### Brief
Could you give every record again, exactly as it reads?

━━━━━━━━━━━━━━━━━━━━
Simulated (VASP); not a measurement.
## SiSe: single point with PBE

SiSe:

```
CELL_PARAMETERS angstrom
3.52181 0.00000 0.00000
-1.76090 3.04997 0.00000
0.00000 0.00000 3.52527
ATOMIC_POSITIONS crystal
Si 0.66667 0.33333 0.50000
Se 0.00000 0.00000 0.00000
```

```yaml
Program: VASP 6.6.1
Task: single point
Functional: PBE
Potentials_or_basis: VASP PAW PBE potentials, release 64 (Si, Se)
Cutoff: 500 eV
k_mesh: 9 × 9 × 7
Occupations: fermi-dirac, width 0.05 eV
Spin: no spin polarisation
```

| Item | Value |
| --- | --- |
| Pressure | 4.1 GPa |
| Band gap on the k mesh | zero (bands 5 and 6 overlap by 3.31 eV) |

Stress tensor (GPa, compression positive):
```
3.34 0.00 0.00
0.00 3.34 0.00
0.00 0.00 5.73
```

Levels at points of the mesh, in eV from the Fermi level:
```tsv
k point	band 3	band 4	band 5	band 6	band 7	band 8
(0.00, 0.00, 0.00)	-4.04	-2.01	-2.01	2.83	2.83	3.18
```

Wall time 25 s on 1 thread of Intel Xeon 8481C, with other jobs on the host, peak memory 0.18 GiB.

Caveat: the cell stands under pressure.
━━━━━━━━━━━━━━━━━━━━

### Written answer
Simulated (VASP); not a measurement.
## SiSe: single point with PBE

SiSe:

```
CELL_PARAMETERS angstrom
3.52181 0.00000 0.00000
-1.76090 3.04997 0.00000
0.00000 0.00000 3.52527
ATOMIC_POSITIONS crystal
Si 0.66667 0.33333 0.50000
Se 0.00000 0.00000 0.00000
```

```yaml
Program: VASP 6.6.1
Task: single point
Functional: PBE
Potentials_or_basis: VASP PAW PBE potentials, release 64 (Si, Se)
Cutoff: 500 eV
k_mesh: 9 × 9 × 7
Occupations: fermi-dirac, width 0.05 eV
Spin: no spin polarisation
```

| Item | Value |
| --- | --- |
| Pressure | 4.1 GPa |
| Band gap on the k mesh | zero (bands 5 and 6 overlap by 3.31 eV) |

Stress tensor (GPa, compression positive):
```
3.34 0.00 0.00
0.00 3.34 0.00
0.00 0.00 5.73
```

Levels at points of the mesh, in eV from the Fermi level:
```tsv
k point	band 3	band 4	band 5	band 6	band 7	band 8
(0.00, 0.00, 0.00)	-4.04	-2.01	-2.01	2.83	2.83	3.18
```

Wall time 25 s on 1 thread of Intel Xeon 8481C, with other jobs on the host, peak memory 0.18 GiB.

Caveat: the cell stands under pressure.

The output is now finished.